Start of Block
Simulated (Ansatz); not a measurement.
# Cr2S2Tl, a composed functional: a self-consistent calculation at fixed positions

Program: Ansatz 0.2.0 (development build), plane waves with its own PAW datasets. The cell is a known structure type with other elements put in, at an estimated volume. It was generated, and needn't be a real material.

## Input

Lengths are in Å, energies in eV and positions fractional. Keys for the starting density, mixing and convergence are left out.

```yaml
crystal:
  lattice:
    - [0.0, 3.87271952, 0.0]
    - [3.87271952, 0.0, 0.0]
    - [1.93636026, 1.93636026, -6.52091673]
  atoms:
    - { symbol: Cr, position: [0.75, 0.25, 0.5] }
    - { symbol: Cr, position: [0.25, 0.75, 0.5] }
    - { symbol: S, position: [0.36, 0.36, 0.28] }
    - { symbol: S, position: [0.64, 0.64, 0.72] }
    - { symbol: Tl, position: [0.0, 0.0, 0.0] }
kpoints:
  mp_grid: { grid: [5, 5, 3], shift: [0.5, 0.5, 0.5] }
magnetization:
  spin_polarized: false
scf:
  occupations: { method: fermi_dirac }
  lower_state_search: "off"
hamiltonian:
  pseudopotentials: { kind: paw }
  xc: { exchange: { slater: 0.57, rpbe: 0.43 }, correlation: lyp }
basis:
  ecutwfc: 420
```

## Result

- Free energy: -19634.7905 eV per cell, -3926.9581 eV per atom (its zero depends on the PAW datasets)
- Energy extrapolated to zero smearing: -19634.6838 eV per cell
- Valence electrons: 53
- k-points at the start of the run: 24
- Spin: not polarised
End of Block

== Task item ==
Line by line, output the records exactly as given.

== Answer section ==
Simulated (Ansatz); not a measurement.
# Cr2S2Tl, a composed functional: a self-consistent calculation at fixed positions

Program: Ansatz 0.2.0 (development build), plane waves with its own PAW datasets. The cell is a known structure type with other elements put in, at an estimated volume. It was generated, and needn't be a real material.

## Input

Lengths are in Å, energies in eV and positions fractional. Keys for the starting density, mixing and convergence are left out.

```yaml
crystal:
  lattice:
    - [0.0, 3.87271952, 0.0]
    - [3.87271952, 0.0, 0.0]
    - [1.93636026, 1.93636026, -6.52091673]
  atoms:
    - { symbol: Cr, position: [0.75, 0.25, 0.5] }
    - { symbol: Cr, position: [0.25, 0.75, 0.5] }
    - { symbol: S, position: [0.36, 0.36, 0.28] }
    - { symbol: S, position: [0.64, 0.64, 0.72] }
    - { symbol: Tl, position: [0.0, 0.0, 0.0] }
kpoints:
  mp_grid: { grid: [5, 5, 3], shift: [0.5, 0.5, 0.5] }
magnetization:
  spin_polarized: false
scf:
  occupations: { method: fermi_dirac }
  lower_state_search: "off"
hamiltonian:
  pseudopotentials: { kind: paw }
  xc: { exchange: { slater: 0.57, rpbe: 0.43 }, correlation: lyp }
basis:
  ecutwfc: 420
```

## Result

- Free energy: -19634.7905 eV per cell, -3926.9581 eV per atom (its zero depends on the PAW datasets)
- Energy extrapolated to zero smearing: -19634.6838 eV per cell
- Valence electrons: 53
- k-points at the start of the run: 24
- Spin: not polarised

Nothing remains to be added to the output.